### Task item
Your job is to set down the stretch of entries that opens with the line containing "All numbers are" and closes with the line containing "## Step 1: The cell of the first run". Keep both end lines, copy each exactly, and add nothing.

### Given data
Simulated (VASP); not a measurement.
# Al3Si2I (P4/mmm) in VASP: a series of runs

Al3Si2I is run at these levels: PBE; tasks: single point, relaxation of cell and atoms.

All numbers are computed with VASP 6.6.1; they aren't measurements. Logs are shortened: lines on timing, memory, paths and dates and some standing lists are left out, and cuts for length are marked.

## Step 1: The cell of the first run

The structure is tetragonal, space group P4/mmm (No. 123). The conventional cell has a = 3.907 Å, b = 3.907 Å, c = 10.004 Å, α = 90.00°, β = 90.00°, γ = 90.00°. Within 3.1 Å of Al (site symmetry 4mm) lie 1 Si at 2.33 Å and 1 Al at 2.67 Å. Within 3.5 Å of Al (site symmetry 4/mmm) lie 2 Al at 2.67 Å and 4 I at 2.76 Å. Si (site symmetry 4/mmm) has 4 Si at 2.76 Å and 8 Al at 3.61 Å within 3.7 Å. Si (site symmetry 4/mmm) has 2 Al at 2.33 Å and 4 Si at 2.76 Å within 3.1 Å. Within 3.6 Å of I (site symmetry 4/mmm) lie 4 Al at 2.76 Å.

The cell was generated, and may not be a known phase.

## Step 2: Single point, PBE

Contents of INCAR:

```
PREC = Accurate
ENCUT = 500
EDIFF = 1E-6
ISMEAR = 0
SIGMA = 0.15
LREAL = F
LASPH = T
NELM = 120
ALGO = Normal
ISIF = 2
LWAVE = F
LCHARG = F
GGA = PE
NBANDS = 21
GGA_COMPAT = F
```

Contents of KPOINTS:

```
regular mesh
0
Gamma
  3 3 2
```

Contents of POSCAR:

### Problem solution
All numbers are computed with VASP 6.6.1; they aren't measurements. Logs are shortened: lines on timing, memory, paths and dates and some standing lists are left out, and cuts for length are marked.

## Step 1: The cell of the first run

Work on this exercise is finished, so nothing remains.